» **Work request**: The required output consists solely of the lines from the top of the listing through the line containing "1 | 17.76 |", transcribed exactly.

» **Dataset records**:
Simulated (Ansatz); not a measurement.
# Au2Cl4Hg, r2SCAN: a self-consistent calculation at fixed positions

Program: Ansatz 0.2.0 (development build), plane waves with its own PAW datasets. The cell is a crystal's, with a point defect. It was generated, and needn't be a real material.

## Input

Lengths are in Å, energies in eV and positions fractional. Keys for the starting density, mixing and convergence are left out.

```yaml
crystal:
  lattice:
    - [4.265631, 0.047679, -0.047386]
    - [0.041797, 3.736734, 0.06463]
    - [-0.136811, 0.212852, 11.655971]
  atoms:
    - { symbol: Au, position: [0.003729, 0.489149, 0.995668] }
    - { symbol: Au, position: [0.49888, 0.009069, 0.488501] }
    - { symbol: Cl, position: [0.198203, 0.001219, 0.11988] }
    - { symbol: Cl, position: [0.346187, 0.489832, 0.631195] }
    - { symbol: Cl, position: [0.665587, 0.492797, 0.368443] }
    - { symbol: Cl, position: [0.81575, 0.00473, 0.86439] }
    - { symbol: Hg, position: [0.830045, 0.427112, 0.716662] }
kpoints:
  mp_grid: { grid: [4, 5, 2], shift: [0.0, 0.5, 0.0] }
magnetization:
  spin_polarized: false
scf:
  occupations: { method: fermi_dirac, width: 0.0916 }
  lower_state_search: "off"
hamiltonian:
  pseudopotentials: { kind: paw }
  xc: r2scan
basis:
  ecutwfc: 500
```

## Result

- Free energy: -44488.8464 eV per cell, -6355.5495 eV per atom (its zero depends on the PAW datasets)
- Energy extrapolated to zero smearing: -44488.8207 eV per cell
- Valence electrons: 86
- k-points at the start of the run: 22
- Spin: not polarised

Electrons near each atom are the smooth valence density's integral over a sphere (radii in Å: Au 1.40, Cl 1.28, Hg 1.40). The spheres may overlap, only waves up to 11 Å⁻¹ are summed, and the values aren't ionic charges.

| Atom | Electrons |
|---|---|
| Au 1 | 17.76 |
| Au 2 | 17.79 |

» **Your response**:
Simulated (Ansatz); not a measurement.
# Au2Cl4Hg, r2SCAN: a self-consistent calculation at fixed positions

Program: Ansatz 0.2.0 (development build), plane waves with its own PAW datasets. The cell is a crystal's, with a point defect. It was generated, and needn't be a real material.

## Input

Lengths are in Å, energies in eV and positions fractional. Keys for the starting density, mixing and convergence are left out.

```yaml
crystal:
  lattice:
    - [4.265631, 0.047679, -0.047386]
    - [0.041797, 3.736734, 0.06463]
    - [-0.136811, 0.212852, 11.655971]
  atoms:
    - { symbol: Au, position: [0.003729, 0.489149, 0.995668] }
    - { symbol: Au, position: [0.49888, 0.009069, 0.488501] }
    - { symbol: Cl, position: [0.198203, 0.001219, 0.11988] }
    - { symbol: Cl, position: [0.346187, 0.489832, 0.631195] }
    - { symbol: Cl, position: [0.665587, 0.492797, 0.368443] }
    - { symbol: Cl, position: [0.81575, 0.00473, 0.86439] }
    - { symbol: Hg, position: [0.830045, 0.427112, 0.716662] }
kpoints:
  mp_grid: { grid: [4, 5, 2], shift: [0.0, 0.5, 0.0] }
magnetization:
  spin_polarized: false
scf:
  occupations: { method: fermi_dirac, width: 0.0916 }
  lower_state_search: "off"
hamiltonian:
  pseudopotentials: { kind: paw }
  xc: r2scan
basis:
  ecutwfc: 500
```

## Result

- Free energy: -44488.8464 eV per cell, -6355.5495 eV per atom (its zero depends on the PAW datasets)
- Energy extrapolated to zero smearing: -44488.8207 eV per cell
- Valence electrons: 86
- k-points at the start of the run: 22
- Spin: not polarised

Electrons near each atom are the smooth valence density's integral over a sphere (radii in Å: Au 1.40, Cl 1.28, Hg 1.40). The spheres may overlap, only waves up to 11 Å⁻¹ are summed, and the values aren't ionic charges.

| Atom | Electrons |
|---|---|
| Au 1 | 17.76 |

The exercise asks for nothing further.